┌─ DATA FOR REVIEW

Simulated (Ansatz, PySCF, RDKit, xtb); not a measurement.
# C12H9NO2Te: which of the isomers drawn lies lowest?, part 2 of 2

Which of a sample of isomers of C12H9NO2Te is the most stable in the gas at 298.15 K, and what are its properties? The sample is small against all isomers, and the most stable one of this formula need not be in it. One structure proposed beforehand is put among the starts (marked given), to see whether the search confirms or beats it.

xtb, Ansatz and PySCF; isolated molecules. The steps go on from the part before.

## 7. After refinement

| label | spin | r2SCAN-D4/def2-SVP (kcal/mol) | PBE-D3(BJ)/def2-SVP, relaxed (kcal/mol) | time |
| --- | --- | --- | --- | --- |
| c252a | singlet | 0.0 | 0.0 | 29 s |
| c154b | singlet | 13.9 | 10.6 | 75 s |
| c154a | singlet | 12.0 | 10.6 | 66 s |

└─

*WORK REQUEST*:
Every entry above should be retyped exactly as it appears.

*EXERCISE RESULT*:
Simulated (Ansatz, PySCF, RDKit, xtb); not a measurement.
# C12H9NO2Te: which of the isomers drawn lies lowest?, part 2 of 2

Which of a sample of isomers of C12H9NO2Te is the most stable in the gas at 298.15 K, and what are its properties? The sample is small against all isomers, and the most stable one of this formula need not be in it. One structure proposed beforehand is put among the starts (marked given), to see whether the search confirms or beats it.

xtb, Ansatz and PySCF; isolated molecules. The steps go on from the part before.

## 7. After refinement

| label | spin | r2SCAN-D4/def2-SVP (kcal/mol) | PBE-D3(BJ)/def2-SVP, relaxed (kcal/mol) | time |
| --- | --- | --- | --- | --- |
| c252a | singlet | 0.0 | 0.0 | 29 s |
| c154b | singlet | 13.9 | 10.6 | 75 s |
| c154a | singlet | 12.0 | 10.6 | 66 s |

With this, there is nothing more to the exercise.